▶ Requirement
Exactly the lines starting at the line containing "Symmetry: P4/nmm, No." and ending at the line containing "### 2 Probe: one point at the start" are to be written out from the listing below, both included.

▶ Data to examine
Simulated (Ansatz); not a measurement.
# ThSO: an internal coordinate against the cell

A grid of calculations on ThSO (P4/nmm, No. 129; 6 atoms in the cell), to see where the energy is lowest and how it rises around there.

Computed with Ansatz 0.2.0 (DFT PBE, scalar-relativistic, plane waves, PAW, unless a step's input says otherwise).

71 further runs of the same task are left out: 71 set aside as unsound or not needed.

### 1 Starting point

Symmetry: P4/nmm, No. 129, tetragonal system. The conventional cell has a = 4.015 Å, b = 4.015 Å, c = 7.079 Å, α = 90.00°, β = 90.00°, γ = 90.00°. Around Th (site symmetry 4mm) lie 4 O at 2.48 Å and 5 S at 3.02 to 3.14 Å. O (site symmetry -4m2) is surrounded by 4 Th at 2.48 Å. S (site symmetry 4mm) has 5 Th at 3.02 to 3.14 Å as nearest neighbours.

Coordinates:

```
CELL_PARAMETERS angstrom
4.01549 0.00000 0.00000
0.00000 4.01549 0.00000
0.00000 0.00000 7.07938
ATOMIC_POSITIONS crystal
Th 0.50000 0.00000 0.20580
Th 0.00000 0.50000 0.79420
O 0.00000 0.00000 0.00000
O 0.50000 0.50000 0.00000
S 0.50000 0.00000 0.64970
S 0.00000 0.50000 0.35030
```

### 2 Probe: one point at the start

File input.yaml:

▶ Worked solution
Symmetry: P4/nmm, No. 129, tetragonal system. The conventional cell has a = 4.015 Å, b = 4.015 Å, c = 7.079 Å, α = 90.00°, β = 90.00°, γ = 90.00°. Around Th (site symmetry 4mm) lie 4 O at 2.48 Å and 5 S at 3.02 to 3.14 Å. O (site symmetry -4m2) is surrounded by 4 Th at 2.48 Å. S (site symmetry 4mm) has 5 Th at 3.02 to 3.14 Å as nearest neighbours.

Coordinates:

```
CELL_PARAMETERS angstrom
4.01549 0.00000 0.00000
0.00000 4.01549 0.00000
0.00000 0.00000 7.07938
ATOMIC_POSITIONS crystal
Th 0.50000 0.00000 0.20580
Th 0.00000 0.50000 0.79420
O 0.00000 0.00000 0.00000
O 0.50000 0.50000 0.00000
S 0.50000 0.00000 0.64970
S 0.00000 0.50000 0.35030
```

### 2 Probe: one point at the start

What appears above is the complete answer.